Segment Start: DATASET RECORDS
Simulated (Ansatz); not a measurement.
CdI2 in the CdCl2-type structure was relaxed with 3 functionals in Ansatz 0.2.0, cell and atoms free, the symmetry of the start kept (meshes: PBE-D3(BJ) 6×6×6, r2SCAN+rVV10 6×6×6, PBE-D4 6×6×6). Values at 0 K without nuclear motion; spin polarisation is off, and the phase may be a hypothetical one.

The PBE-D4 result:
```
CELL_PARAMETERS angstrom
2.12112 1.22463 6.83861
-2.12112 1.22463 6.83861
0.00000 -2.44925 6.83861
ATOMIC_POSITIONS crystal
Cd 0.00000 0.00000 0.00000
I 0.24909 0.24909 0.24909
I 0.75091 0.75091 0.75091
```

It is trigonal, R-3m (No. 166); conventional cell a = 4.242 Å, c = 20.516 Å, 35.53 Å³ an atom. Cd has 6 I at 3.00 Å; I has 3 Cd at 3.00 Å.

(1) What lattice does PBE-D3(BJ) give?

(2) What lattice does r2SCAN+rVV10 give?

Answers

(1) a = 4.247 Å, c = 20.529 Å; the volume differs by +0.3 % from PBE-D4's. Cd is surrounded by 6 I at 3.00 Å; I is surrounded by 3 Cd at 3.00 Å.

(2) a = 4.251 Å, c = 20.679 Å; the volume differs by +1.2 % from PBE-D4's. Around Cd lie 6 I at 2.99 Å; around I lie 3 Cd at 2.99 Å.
Segment End: DATASET RECORDS

REQUIRED ACTION → Copy out the data shown above without altering anything.

TASK ANSWER →
Simulated (Ansatz); not a measurement.
CdI2 in the CdCl2-type structure was relaxed with 3 functionals in Ansatz 0.2.0, cell and atoms free, the symmetry of the start kept (meshes: PBE-D3(BJ) 6×6×6, r2SCAN+rVV10 6×6×6, PBE-D4 6×6×6). Values at 0 K without nuclear motion; spin polarisation is off, and the phase may be a hypothetical one.

The PBE-D4 result:
```
CELL_PARAMETERS angstrom
2.12112 1.22463 6.83861
-2.12112 1.22463 6.83861
0.00000 -2.44925 6.83861
ATOMIC_POSITIONS crystal
Cd 0.00000 0.00000 0.00000
I 0.24909 0.24909 0.24909
I 0.75091 0.75091 0.75091
```

It is trigonal, R-3m (No. 166); conventional cell a = 4.242 Å, c = 20.516 Å, 35.53 Å³ an atom. Cd has 6 I at 3.00 Å; I has 3 Cd at 3.00 Å.

(1) What lattice does PBE-D3(BJ) give?

(2) What lattice does r2SCAN+rVV10 give?

Answers

(1) a = 4.247 Å, c = 20.529 Å; the volume differs by +0.3 % from PBE-D4's. Cd is surrounded by 6 I at 3.00 Å; I is surrounded by 3 Cd at 3.00 Å.

(2) a = 4.251 Å, c = 20.679 Å; the volume differs by +1.2 % from PBE-D4's. Around Cd lie 6 I at 2.99 Å; around I lie 3 Cd at 2.99 Å.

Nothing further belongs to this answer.